GIVEN RECORDS:
=-=-=-=-=

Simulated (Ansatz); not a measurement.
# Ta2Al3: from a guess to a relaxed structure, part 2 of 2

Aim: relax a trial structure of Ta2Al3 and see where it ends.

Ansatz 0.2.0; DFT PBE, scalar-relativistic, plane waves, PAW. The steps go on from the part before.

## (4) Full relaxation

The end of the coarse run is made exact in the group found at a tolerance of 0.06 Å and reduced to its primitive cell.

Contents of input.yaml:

=-=-=-=-=

WORK ORDER: Restate all the material exactly, word for word.

EXPECTED ANSWER:
Simulated (Ansatz); not a measurement.
# Ta2Al3: from a guess to a relaxed structure, part 2 of 2

Aim: relax a trial structure of Ta2Al3 and see where it ends.

Ansatz 0.2.0; DFT PBE, scalar-relativistic, plane waves, PAW. The steps go on from the part before.

## (4) Full relaxation

The end of the coarse run is made exact in the group found at a tolerance of 0.06 Å and reduced to its primitive cell.

Contents of input.yaml:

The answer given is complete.